○ ○ ○ ○ ○ ○ ○
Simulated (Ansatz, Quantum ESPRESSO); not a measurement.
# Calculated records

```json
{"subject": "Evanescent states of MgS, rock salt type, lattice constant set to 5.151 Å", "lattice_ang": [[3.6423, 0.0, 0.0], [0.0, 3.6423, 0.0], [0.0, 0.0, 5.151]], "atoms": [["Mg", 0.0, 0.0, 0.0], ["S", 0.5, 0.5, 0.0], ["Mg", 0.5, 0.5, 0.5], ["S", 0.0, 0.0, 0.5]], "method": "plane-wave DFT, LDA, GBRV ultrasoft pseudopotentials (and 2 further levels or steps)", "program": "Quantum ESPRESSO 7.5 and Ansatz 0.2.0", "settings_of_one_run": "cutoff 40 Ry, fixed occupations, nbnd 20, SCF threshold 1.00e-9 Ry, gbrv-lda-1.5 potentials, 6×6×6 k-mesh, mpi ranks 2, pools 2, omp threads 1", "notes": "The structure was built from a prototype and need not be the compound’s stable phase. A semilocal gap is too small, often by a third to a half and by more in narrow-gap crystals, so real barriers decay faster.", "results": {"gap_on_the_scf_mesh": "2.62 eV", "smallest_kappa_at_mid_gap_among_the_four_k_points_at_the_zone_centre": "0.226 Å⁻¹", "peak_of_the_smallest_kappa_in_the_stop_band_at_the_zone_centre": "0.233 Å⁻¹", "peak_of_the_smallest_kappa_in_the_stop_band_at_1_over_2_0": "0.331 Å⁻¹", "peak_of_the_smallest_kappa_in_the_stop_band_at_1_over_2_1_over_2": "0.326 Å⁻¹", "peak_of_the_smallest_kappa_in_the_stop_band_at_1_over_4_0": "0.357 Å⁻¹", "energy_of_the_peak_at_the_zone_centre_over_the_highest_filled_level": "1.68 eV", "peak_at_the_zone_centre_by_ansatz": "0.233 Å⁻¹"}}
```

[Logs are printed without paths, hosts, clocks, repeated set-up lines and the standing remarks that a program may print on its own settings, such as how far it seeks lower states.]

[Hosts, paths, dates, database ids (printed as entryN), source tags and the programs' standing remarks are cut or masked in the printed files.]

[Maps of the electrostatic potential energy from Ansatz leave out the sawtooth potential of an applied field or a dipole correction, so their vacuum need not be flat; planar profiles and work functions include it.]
○ ○ ○ ○ ○ ○ ○

— Assignment —
Set down, exactly as written, each line of the data from its opening line through the one containing "[Hosts, paths, dates, database". Output nothing more.

— Response box —
Simulated (Ansatz, Quantum ESPRESSO); not a measurement.
# Calculated records

```json
{"subject": "Evanescent states of MgS, rock salt type, lattice constant set to 5.151 Å", "lattice_ang": [[3.6423, 0.0, 0.0], [0.0, 3.6423, 0.0], [0.0, 0.0, 5.151]], "atoms": [["Mg", 0.0, 0.0, 0.0], ["S", 0.5, 0.5, 0.0], ["Mg", 0.5, 0.5, 0.5], ["S", 0.0, 0.0, 0.5]], "method": "plane-wave DFT, LDA, GBRV ultrasoft pseudopotentials (and 2 further levels or steps)", "program": "Quantum ESPRESSO 7.5 and Ansatz 0.2.0", "settings_of_one_run": "cutoff 40 Ry, fixed occupations, nbnd 20, SCF threshold 1.00e-9 Ry, gbrv-lda-1.5 potentials, 6×6×6 k-mesh, mpi ranks 2, pools 2, omp threads 1", "notes": "The structure was built from a prototype and need not be the compound’s stable phase. A semilocal gap is too small, often by a third to a half and by more in narrow-gap crystals, so real barriers decay faster.", "results": {"gap_on_the_scf_mesh": "2.62 eV", "smallest_kappa_at_mid_gap_among_the_four_k_points_at_the_zone_centre": "0.226 Å⁻¹", "peak_of_the_smallest_kappa_in_the_stop_band_at_the_zone_centre": "0.233 Å⁻¹", "peak_of_the_smallest_kappa_in_the_stop_band_at_1_over_2_0": "0.331 Å⁻¹", "peak_of_the_smallest_kappa_in_the_stop_band_at_1_over_2_1_over_2": "0.326 Å⁻¹", "peak_of_the_smallest_kappa_in_the_stop_band_at_1_over_4_0": "0.357 Å⁻¹", "energy_of_the_peak_at_the_zone_centre_over_the_highest_filled_level": "1.68 eV", "peak_at_the_zone_centre_by_ansatz": "0.233 Å⁻¹"}}
```

[Logs are printed without paths, hosts, clocks, repeated set-up lines and the standing remarks that a program may print on its own settings, such as how far it seeks lower states.]

[Hosts, paths, dates, database ids (printed as entryN), source tags and the programs' standing remarks are cut or masked in the printed files.]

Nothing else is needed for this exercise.